ACTIVITY
Copy every record exactly, with nothing left out.

-------- RECORD EXTRACTS --------
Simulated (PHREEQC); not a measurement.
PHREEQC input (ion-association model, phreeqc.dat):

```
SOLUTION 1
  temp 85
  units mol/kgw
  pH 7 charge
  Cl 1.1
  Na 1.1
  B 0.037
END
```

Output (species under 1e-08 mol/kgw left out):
--------

EXERCISE OUTPUT
Simulated (PHREEQC); not a measurement.
PHREEQC input (ion-association model, phreeqc.dat):

```
SOLUTION 1
  temp 85
  units mol/kgw
  pH 7 charge
  Cl 1.1
  Na 1.1
  B 0.037
END
```

Output (species under 1e-08 mol/kgw left out):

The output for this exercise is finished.